- **ASSIGNED TASK**:
Copy every line below. Do not alter any of them.

- **INFORMATION**:
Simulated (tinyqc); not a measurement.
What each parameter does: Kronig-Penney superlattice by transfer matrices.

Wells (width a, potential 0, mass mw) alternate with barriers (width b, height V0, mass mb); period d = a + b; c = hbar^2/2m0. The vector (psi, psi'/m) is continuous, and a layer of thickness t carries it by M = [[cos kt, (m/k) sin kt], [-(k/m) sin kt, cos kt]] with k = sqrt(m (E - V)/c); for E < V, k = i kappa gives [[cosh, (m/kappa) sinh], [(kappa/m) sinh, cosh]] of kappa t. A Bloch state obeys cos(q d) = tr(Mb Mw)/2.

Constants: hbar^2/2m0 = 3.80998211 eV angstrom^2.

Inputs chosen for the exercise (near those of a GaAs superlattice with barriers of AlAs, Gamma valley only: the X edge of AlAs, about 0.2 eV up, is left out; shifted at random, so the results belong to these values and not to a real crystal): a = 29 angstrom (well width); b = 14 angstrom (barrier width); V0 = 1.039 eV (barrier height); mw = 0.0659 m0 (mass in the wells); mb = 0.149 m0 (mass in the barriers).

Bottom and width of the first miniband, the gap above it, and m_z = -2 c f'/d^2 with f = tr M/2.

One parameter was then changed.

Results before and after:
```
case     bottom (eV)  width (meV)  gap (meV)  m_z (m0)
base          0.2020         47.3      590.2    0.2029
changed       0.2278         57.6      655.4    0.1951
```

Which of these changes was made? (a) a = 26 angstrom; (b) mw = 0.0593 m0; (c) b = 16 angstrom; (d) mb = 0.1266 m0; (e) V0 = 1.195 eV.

- **EXERCISE SOLUTION**:
Simulated (tinyqc); not a measurement.
What each parameter does: Kronig-Penney superlattice by transfer matrices.

Wells (width a, potential 0, mass mw) alternate with barriers (width b, height V0, mass mb); period d = a + b; c = hbar^2/2m0. The vector (psi, psi'/m) is continuous, and a layer of thickness t carries it by M = [[cos kt, (m/k) sin kt], [-(k/m) sin kt, cos kt]] with k = sqrt(m (E - V)/c); for E < V, k = i kappa gives [[cosh, (m/kappa) sinh], [(kappa/m) sinh, cosh]] of kappa t. A Bloch state obeys cos(q d) = tr(Mb Mw)/2.

Constants: hbar^2/2m0 = 3.80998211 eV angstrom^2.

Inputs chosen for the exercise (near those of a GaAs superlattice with barriers of AlAs, Gamma valley only: the X edge of AlAs, about 0.2 eV up, is left out; shifted at random, so the results belong to these values and not to a real crystal): a = 29 angstrom (well width); b = 14 angstrom (barrier width); V0 = 1.039 eV (barrier height); mw = 0.0659 m0 (mass in the wells); mb = 0.149 m0 (mass in the barriers).

Bottom and width of the first miniband, the gap above it, and m_z = -2 c f'/d^2 with f = tr M/2.

One parameter was then changed.

Results before and after:
```
case     bottom (eV)  width (meV)  gap (meV)  m_z (m0)
base          0.2020         47.3      590.2    0.2029
changed       0.2278         57.6      655.4    0.1951
```

Which of these changes was made? (a) a = 26 angstrom; (b) mw = 0.0593 m0; (c) b = 16 angstrom; (d) mb = 0.1266 m0; (e) V0 = 1.195 eV.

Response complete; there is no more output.